REQUIRED ACTION :: The listing below should be written out again word for word, please.

• • • • •

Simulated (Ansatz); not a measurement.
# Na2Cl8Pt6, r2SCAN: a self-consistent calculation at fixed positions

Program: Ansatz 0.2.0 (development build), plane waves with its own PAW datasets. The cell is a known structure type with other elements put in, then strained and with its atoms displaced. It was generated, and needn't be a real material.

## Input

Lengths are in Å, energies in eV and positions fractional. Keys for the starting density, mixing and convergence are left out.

• • • • •

YOUR SOLUTION ::
Simulated (Ansatz); not a measurement.
# Na2Cl8Pt6, r2SCAN: a self-consistent calculation at fixed positions

Program: Ansatz 0.2.0 (development build), plane waves with its own PAW datasets. The cell is a known structure type with other elements put in, then strained and with its atoms displaced. It was generated, and needn't be a real material.

## Input

Lengths are in Å, energies in eV and positions fractional. Keys for the starting density, mixing and convergence are left out.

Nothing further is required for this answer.